EXTRACTED DATA -
────────────────────

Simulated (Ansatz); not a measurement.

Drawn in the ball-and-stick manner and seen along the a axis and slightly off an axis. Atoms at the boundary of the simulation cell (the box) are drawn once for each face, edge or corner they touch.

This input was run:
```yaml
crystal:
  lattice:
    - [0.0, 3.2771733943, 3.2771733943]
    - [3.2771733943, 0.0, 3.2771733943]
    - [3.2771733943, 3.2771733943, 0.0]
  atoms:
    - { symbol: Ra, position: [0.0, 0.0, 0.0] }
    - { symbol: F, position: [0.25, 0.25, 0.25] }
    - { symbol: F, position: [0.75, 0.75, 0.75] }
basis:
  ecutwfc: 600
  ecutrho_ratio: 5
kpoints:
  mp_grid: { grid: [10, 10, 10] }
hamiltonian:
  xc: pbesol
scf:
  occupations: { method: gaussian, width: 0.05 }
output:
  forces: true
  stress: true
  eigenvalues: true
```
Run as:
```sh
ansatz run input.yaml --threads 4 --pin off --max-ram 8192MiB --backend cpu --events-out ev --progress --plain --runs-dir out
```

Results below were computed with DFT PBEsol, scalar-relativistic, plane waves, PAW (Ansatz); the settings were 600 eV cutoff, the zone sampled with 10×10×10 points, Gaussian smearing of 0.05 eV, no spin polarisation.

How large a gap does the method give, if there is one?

────────────────────

ASSIGNMENT -
In full and without alteration, transcribe the entries above.

EXPECTED ANSWER -
Simulated (Ansatz); not a measurement.

Drawn in the ball-and-stick manner and seen along the a axis and slightly off an axis. Atoms at the boundary of the simulation cell (the box) are drawn once for each face, edge or corner they touch.

This input was run:
```yaml
crystal:
  lattice:
    - [0.0, 3.2771733943, 3.2771733943]
    - [3.2771733943, 0.0, 3.2771733943]
    - [3.2771733943, 3.2771733943, 0.0]
  atoms:
    - { symbol: Ra, position: [0.0, 0.0, 0.0] }
    - { symbol: F, position: [0.25, 0.25, 0.25] }
    - { symbol: F, position: [0.75, 0.75, 0.75] }
basis:
  ecutwfc: 600
  ecutrho_ratio: 5
kpoints:
  mp_grid: { grid: [10, 10, 10] }
hamiltonian:
  xc: pbesol
scf:
  occupations: { method: gaussian, width: 0.05 }
output:
  forces: true
  stress: true
  eigenvalues: true
```
Run as:
```sh
ansatz run input.yaml --threads 4 --pin off --max-ram 8192MiB --backend cpu --events-out ev --progress --plain --runs-dir out
```

Results below were computed with DFT PBEsol, scalar-relativistic, plane waves, PAW (Ansatz); the settings were 600 eV cutoff, the zone sampled with 10×10×10 points, Gaussian smearing of 0.05 eV, no spin polarisation.

How large a gap does the method give, if there is one?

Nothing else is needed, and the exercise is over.